**Exercise**. Could you return the lines below exactly, from the first line up to and including the line that holds "Is this structure"?

**Record extracts**.
• • • • •

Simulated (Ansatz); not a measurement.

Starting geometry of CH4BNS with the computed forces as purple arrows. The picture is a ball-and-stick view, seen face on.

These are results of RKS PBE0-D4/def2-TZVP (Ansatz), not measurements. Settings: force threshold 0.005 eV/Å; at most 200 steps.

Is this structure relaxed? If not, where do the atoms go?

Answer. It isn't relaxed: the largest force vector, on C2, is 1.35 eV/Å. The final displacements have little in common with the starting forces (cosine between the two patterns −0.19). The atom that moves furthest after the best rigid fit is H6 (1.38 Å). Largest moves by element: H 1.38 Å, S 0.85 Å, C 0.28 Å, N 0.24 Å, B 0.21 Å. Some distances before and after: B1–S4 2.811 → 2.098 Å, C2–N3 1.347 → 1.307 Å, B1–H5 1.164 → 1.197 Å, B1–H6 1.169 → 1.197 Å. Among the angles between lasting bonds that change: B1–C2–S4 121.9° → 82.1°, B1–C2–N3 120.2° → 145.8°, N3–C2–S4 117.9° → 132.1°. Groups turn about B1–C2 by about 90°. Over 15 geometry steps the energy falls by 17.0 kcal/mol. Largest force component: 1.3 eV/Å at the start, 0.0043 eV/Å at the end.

• • • • •

**Problem solution**.
Simulated (Ansatz); not a measurement.

Starting geometry of CH4BNS with the computed forces as purple arrows. The picture is a ball-and-stick view, seen face on.

These are results of RKS PBE0-D4/def2-TZVP (Ansatz), not measurements. Settings: force threshold 0.005 eV/Å; at most 200 steps.

Is this structure relaxed? If not, where do the atoms go?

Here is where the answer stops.